For the entries below, print exactly the lines between the line holding "δ_QIS = −(ν_Q²/30ν₀²)[I(I+1)" and the line holding "At O7 and O13", inclusive, and nothing else.

##### Extracted material #####

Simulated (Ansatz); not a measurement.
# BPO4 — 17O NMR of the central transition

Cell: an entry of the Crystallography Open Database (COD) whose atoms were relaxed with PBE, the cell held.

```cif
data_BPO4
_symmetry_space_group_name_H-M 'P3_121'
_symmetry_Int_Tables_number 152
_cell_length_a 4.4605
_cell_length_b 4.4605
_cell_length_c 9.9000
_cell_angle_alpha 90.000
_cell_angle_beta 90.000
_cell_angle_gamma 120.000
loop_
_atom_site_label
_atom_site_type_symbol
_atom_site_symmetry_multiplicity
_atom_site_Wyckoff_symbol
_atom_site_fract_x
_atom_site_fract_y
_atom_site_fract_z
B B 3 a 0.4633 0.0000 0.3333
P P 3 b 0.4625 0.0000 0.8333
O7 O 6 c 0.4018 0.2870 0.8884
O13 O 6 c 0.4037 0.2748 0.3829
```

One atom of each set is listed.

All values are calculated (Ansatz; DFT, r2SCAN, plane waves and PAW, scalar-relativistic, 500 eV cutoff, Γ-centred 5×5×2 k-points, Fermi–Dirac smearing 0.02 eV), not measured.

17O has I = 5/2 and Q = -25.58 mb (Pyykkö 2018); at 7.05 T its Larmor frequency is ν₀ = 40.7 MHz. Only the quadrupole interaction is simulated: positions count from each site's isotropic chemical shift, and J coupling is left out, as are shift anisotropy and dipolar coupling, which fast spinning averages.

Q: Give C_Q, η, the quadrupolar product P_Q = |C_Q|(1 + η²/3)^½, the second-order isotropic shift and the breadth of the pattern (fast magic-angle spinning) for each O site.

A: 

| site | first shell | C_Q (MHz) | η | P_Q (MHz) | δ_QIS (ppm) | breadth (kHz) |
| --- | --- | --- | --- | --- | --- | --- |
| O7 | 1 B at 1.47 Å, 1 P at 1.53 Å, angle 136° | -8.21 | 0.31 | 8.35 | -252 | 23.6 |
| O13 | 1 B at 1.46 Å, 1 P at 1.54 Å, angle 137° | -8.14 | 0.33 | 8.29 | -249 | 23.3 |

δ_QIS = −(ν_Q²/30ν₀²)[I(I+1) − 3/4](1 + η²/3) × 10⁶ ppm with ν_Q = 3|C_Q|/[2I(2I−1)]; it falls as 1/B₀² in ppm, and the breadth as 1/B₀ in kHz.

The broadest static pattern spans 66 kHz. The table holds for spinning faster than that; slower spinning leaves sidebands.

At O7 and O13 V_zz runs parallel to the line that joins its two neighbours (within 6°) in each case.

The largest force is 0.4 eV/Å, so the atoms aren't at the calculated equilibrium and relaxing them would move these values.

#####

* [Exercise answer]:
δ_QIS = −(ν_Q²/30ν₀²)[I(I+1) − 3/4](1 + η²/3) × 10⁶ ppm with ν_Q = 3|C_Q|/[2I(2I−1)]; it falls as 1/B₀² in ppm, and the breadth as 1/B₀ in kHz.

The broadest static pattern spans 66 kHz. The table holds for spinning faster than that; slower spinning leaves sidebands.

At O7 and O13 V_zz runs parallel to the line that joins its two neighbours (within 6°) in each case.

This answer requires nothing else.